## Required action
In your reply, restate all of the records below word for word.

========================================================================

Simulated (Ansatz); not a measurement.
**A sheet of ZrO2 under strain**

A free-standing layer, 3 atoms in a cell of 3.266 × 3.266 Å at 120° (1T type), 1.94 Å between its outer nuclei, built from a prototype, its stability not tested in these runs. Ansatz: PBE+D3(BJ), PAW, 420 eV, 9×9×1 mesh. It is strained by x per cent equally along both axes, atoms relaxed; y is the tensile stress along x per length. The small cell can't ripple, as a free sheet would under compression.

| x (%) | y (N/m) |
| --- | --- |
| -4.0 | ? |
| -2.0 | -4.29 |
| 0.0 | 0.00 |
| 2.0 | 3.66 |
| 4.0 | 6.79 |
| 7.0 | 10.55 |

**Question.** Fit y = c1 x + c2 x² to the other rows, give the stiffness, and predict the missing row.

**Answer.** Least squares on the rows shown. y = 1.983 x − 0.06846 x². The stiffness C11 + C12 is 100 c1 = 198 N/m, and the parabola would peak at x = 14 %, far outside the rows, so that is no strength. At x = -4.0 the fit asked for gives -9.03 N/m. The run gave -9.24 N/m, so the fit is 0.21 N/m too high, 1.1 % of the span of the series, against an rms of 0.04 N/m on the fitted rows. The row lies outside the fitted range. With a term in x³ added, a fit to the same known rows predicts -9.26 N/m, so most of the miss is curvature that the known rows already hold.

========================================================================

## Response area
Simulated (Ansatz); not a measurement.
**A sheet of ZrO2 under strain**

A free-standing layer, 3 atoms in a cell of 3.266 × 3.266 Å at 120° (1T type), 1.94 Å between its outer nuclei, built from a prototype, its stability not tested in these runs. Ansatz: PBE+D3(BJ), PAW, 420 eV, 9×9×1 mesh. It is strained by x per cent equally along both axes, atoms relaxed; y is the tensile stress along x per length. The small cell can't ripple, as a free sheet would under compression.

| x (%) | y (N/m) |
| --- | --- |
| -4.0 | ? |
| -2.0 | -4.29 |
| 0.0 | 0.00 |
| 2.0 | 3.66 |
| 4.0 | 6.79 |
| 7.0 | 10.55 |

**Question.** Fit y = c1 x + c2 x² to the other rows, give the stiffness, and predict the missing row.

**Answer.** Least squares on the rows shown. y = 1.983 x − 0.06846 x². The stiffness C11 + C12 is 100 c1 = 198 N/m, and the parabola would peak at x = 14 %, far outside the rows, so that is no strength. At x = -4.0 the fit asked for gives -9.03 N/m. The run gave -9.24 N/m, so the fit is 0.21 N/m too high, 1.1 % of the span of the series, against an rms of 0.04 N/m on the fitted rows. The row lies outside the fitted range. With a term in x³ added, a fit to the same known rows predicts -9.26 N/m, so most of the miss is curvature that the known rows already hold.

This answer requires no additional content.